ASSIGNED TASK: Using the data that follows, return exactly the lines from the one that contains "Ansatz; plane-wave PAW" through the one that contains "Numbers of over", ends included.

[Start of section]
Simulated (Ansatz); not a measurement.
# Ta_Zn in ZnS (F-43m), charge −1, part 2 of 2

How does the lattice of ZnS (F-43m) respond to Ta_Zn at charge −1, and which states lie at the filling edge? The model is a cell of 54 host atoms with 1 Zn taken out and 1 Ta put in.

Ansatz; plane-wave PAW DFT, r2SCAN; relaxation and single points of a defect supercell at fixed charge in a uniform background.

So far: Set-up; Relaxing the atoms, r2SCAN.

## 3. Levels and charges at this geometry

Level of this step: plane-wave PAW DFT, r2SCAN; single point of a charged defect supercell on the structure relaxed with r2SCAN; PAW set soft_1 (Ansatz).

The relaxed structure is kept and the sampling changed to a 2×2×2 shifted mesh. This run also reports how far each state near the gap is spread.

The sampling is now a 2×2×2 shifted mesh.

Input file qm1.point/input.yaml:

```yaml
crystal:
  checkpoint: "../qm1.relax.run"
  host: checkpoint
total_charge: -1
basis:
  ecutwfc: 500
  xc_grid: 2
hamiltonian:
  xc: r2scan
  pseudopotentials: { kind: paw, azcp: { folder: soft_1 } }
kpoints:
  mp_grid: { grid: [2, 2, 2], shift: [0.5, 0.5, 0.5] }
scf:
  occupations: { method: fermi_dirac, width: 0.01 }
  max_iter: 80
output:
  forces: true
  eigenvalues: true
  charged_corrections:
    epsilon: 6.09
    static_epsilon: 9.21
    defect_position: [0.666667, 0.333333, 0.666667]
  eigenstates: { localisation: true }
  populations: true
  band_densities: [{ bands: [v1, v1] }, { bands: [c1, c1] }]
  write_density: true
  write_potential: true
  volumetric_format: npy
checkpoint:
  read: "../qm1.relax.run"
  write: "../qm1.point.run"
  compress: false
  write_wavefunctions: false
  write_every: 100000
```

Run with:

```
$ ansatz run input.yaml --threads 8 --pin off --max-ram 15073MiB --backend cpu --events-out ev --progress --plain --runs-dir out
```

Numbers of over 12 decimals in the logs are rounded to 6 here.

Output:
[End of section]

YOUR SOLUTION:
Ansatz; plane-wave PAW DFT, r2SCAN; relaxation and single points of a defect supercell at fixed charge in a uniform background.

So far: Set-up; Relaxing the atoms, r2SCAN.

## 3. Levels and charges at this geometry

Level of this step: plane-wave PAW DFT, r2SCAN; single point of a charged defect supercell on the structure relaxed with r2SCAN; PAW set soft_1 (Ansatz).

The relaxed structure is kept and the sampling changed to a 2×2×2 shifted mesh. This run also reports how far each state near the gap is spread.

The sampling is now a 2×2×2 shifted mesh.

Input file qm1.point/input.yaml:

```yaml
crystal:
  checkpoint: "../qm1.relax.run"
  host: checkpoint
total_charge: -1
basis:
  ecutwfc: 500
  xc_grid: 2
hamiltonian:
  xc: r2scan
  pseudopotentials: { kind: paw, azcp: { folder: soft_1 } }
kpoints:
  mp_grid: { grid: [2, 2, 2], shift: [0.5, 0.5, 0.5] }
scf:
  occupations: { method: fermi_dirac, width: 0.01 }
  max_iter: 80
output:
  forces: true
  eigenvalues: true
  charged_corrections:
    epsilon: 6.09
    static_epsilon: 9.21
    defect_position: [0.666667, 0.333333, 0.666667]
  eigenstates: { localisation: true }
  populations: true
  band_densities: [{ bands: [v1, v1] }, { bands: [c1, c1] }]
  write_density: true
  write_potential: true
  volumetric_format: npy
checkpoint:
  read: "../qm1.relax.run"
  write: "../qm1.point.run"
  compress: false
  write_wavefunctions: false
  write_every: 100000
```

Run with:

```
$ ansatz run input.yaml --threads 8 --pin off --max-ram 15073MiB --backend cpu --events-out ev --progress --plain --runs-dir out
```

Numbers of over 12 decimals in the logs are rounded to 6 here.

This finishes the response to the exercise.